### Work order
Beneath this line are the data; copy exactly the part of them that opens with the line containing "2 stationary structures" and closes with the line containing "A is lowest", and only that part.

--- Supplied data Enclosed Below ---
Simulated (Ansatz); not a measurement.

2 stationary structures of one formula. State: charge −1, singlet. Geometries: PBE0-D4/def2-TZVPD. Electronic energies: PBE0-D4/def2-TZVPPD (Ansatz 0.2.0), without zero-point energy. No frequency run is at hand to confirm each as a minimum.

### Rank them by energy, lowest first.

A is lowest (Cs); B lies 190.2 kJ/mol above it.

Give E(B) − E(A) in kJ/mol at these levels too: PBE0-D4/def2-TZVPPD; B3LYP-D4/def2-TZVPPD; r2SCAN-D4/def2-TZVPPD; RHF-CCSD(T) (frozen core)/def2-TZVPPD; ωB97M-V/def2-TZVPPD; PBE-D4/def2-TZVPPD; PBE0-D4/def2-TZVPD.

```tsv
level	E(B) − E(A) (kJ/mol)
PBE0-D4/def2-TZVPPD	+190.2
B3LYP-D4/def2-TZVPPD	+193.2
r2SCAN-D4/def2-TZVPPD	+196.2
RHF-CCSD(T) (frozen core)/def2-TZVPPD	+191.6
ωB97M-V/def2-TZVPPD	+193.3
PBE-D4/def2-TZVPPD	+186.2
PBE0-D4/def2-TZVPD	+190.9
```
--- End of Enclosed Supplied data ---

### Task solution
2 stationary structures of one formula. State: charge −1, singlet. Geometries: PBE0-D4/def2-TZVPD. Electronic energies: PBE0-D4/def2-TZVPPD (Ansatz 0.2.0), without zero-point energy. No frequency run is at hand to confirm each as a minimum.

### Rank them by energy, lowest first.

A is lowest (Cs); B lies 190.2 kJ/mol above it.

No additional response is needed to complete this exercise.